> Work task: Every line below from the one containing "Be 6 | 2.03 |" through the one containing "7.80 | 0.00 |" must be transcribed exactly. Omit all lines outside that stretch.

************

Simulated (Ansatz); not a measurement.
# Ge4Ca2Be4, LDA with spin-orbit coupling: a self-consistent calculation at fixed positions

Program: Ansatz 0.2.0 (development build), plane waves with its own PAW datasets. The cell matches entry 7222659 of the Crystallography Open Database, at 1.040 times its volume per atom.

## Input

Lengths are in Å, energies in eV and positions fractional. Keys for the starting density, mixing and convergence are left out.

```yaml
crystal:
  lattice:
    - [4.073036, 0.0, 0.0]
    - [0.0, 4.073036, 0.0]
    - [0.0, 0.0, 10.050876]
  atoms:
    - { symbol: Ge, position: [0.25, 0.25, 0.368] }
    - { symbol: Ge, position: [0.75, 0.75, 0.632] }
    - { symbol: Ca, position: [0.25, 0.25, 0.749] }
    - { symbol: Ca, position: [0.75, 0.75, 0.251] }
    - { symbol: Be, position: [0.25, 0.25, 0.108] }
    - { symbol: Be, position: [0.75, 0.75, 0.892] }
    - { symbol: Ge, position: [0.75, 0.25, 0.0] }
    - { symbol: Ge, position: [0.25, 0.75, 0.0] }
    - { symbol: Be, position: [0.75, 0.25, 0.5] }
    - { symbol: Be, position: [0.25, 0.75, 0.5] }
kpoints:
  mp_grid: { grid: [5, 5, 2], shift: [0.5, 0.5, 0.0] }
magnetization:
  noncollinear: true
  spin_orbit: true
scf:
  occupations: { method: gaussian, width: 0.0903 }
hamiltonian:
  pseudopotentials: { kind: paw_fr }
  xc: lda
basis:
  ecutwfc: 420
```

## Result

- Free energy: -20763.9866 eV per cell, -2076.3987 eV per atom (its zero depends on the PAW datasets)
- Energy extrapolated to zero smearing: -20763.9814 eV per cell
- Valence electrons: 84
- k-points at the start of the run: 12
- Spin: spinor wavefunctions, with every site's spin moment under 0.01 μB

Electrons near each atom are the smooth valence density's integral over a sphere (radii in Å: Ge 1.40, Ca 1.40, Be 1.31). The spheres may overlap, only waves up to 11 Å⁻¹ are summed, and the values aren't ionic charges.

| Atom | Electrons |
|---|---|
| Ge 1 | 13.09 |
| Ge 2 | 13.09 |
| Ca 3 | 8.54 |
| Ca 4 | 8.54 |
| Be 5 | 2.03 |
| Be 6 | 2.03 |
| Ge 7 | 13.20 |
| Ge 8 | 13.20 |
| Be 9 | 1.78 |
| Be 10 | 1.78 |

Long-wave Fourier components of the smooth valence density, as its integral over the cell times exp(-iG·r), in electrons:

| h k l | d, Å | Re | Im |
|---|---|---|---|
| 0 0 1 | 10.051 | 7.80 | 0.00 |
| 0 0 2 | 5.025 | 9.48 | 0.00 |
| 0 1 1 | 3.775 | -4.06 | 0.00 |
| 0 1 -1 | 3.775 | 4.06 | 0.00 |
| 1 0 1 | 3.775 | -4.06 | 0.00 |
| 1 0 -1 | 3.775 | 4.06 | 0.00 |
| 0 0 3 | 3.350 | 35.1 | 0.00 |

************

> Solution:
| Be 6 | 2.03 |
| Ge 7 | 13.20 |
| Ge 8 | 13.20 |
| Be 9 | 1.78 |
| Be 10 | 1.78 |

Long-wave Fourier components of the smooth valence density, as its integral over the cell times exp(-iG·r), in electrons:

| h k l | d, Å | Re | Im |
|---|---|---|---|
| 0 0 1 | 10.051 | 7.80 | 0.00 |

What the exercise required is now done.